Action item —
Take the records below from their first line to the line with "0.000 | -0.0061 |", and restate those lines word for word.

=-=-=

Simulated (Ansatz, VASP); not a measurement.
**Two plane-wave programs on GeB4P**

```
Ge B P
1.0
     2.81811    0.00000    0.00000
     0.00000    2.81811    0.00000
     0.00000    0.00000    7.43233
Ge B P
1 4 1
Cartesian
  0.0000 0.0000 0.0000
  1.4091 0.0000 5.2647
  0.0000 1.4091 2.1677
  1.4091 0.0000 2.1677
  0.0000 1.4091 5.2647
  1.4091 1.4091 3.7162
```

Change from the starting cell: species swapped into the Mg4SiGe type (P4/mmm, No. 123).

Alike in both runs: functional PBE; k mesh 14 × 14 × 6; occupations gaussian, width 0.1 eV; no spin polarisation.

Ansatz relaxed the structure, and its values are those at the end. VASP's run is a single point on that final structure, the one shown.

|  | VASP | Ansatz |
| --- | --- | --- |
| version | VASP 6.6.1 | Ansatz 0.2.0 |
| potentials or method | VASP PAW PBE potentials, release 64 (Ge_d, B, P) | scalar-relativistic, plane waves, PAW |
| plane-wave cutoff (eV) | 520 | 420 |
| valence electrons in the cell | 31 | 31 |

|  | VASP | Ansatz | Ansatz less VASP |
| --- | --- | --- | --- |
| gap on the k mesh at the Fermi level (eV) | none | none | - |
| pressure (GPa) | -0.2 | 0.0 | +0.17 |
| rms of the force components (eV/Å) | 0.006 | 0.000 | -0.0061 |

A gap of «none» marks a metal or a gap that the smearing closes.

=-=-=

Written solution —
Simulated (Ansatz, VASP); not a measurement.
**Two plane-wave programs on GeB4P**

```
Ge B P
1.0
     2.81811    0.00000    0.00000
     0.00000    2.81811    0.00000
     0.00000    0.00000    7.43233
Ge B P
1 4 1
Cartesian
  0.0000 0.0000 0.0000
  1.4091 0.0000 5.2647
  0.0000 1.4091 2.1677
  1.4091 0.0000 2.1677
  0.0000 1.4091 5.2647
  1.4091 1.4091 3.7162
```

Change from the starting cell: species swapped into the Mg4SiGe type (P4/mmm, No. 123).

Alike in both runs: functional PBE; k mesh 14 × 14 × 6; occupations gaussian, width 0.1 eV; no spin polarisation.

Ansatz relaxed the structure, and its values are those at the end. VASP's run is a single point on that final structure, the one shown.

|  | VASP | Ansatz |
| --- | --- | --- |
| version | VASP 6.6.1 | Ansatz 0.2.0 |
| potentials or method | VASP PAW PBE potentials, release 64 (Ge_d, B, P) | scalar-relativistic, plane waves, PAW |
| plane-wave cutoff (eV) | 520 | 420 |
| valence electrons in the cell | 31 | 31 |

|  | VASP | Ansatz | Ansatz less VASP |
| --- | --- | --- | --- |
| gap on the k mesh at the Fermi level (eV) | none | none | - |
| pressure (GPa) | -0.2 | 0.0 | +0.17 |
| rms of the force components (eV/Å) | 0.006 | 0.000 | -0.0061 |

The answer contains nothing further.